- _TASK ITEM_: Print every line of the listing exactly, please.

___ EXERCISE DATA ___

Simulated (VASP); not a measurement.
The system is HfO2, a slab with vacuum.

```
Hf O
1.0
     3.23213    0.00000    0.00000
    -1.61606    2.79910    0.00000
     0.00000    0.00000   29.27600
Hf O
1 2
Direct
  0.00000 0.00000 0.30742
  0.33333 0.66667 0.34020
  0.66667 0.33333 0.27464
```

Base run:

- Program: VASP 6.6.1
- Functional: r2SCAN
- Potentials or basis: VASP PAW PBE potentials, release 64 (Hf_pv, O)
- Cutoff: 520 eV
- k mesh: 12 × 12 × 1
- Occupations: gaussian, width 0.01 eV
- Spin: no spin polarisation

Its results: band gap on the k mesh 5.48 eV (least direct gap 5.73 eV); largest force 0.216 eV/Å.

___

- _EXERCISE RESPONSE_:
Simulated (VASP); not a measurement.
The system is HfO2, a slab with vacuum.

```
Hf O
1.0
     3.23213    0.00000    0.00000
    -1.61606    2.79910    0.00000
     0.00000    0.00000   29.27600
Hf O
1 2
Direct
  0.00000 0.00000 0.30742
  0.33333 0.66667 0.34020
  0.66667 0.33333 0.27464
```

Base run:

- Program: VASP 6.6.1
- Functional: r2SCAN
- Potentials or basis: VASP PAW PBE potentials, release 64 (Hf_pv, O)
- Cutoff: 520 eV
- k mesh: 12 × 12 × 1
- Occupations: gaussian, width 0.01 eV
- Spin: no spin polarisation

Its results: band gap on the k mesh 5.48 eV (least direct gap 5.73 eV); largest force 0.216 eV/Å.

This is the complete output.